Brief: Please return the entries, omitting and altering nothing.

Input data:
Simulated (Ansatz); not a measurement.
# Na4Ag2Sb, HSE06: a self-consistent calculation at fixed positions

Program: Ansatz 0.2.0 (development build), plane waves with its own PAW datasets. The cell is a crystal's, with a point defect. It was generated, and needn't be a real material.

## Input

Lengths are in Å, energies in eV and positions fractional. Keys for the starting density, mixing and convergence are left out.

Exercise solution:
Simulated (Ansatz); not a measurement.
# Na4Ag2Sb, HSE06: a self-consistent calculation at fixed positions

Program: Ansatz 0.2.0 (development build), plane waves with its own PAW datasets. The cell is a crystal's, with a point defect. It was generated, and needn't be a real material.

## Input

Lengths are in Å, energies in eV and positions fractional. Keys for the starting density, mixing and convergence are left out.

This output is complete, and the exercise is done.